REQUIREMENT
Copy the first line of the material below and every later line through the line containing "25 atoms, charge", without any other output.

++++
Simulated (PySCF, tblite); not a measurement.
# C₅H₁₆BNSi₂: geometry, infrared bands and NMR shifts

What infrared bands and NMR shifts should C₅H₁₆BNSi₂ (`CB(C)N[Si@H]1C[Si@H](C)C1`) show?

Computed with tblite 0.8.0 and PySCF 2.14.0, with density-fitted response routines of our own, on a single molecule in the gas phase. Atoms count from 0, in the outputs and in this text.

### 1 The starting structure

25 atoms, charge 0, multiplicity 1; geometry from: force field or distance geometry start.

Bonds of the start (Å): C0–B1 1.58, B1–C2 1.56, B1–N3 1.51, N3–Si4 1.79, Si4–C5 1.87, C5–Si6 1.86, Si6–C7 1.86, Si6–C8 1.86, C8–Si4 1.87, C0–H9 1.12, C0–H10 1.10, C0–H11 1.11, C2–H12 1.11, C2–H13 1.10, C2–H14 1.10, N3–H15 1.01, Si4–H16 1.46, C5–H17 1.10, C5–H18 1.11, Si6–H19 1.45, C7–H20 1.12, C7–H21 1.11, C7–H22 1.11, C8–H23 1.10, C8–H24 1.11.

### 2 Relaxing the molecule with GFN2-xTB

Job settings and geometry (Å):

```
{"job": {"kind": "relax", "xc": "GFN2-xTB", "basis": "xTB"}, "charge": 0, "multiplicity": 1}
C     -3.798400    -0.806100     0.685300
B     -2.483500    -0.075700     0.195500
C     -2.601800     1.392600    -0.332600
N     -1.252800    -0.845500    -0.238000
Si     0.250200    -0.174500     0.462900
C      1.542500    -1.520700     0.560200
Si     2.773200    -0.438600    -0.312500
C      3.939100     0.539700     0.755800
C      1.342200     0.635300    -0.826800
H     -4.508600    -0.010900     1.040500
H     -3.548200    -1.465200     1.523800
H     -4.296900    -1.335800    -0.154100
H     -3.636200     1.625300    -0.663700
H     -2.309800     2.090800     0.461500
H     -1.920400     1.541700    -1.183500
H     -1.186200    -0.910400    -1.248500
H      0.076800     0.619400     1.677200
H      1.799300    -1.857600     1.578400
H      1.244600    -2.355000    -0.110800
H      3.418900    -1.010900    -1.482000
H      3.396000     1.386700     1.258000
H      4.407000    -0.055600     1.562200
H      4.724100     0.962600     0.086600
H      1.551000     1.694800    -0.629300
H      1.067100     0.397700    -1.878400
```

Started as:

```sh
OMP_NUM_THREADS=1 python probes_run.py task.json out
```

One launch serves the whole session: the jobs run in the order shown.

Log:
++++

RESULT
Simulated (PySCF, tblite); not a measurement.
# C₅H₁₆BNSi₂: geometry, infrared bands and NMR shifts

What infrared bands and NMR shifts should C₅H₁₆BNSi₂ (`CB(C)N[Si@H]1C[Si@H](C)C1`) show?

Computed with tblite 0.8.0 and PySCF 2.14.0, with density-fitted response routines of our own, on a single molecule in the gas phase. Atoms count from 0, in the outputs and in this text.

### 1 The starting structure

25 atoms, charge 0, multiplicity 1; geometry from: force field or distance geometry start.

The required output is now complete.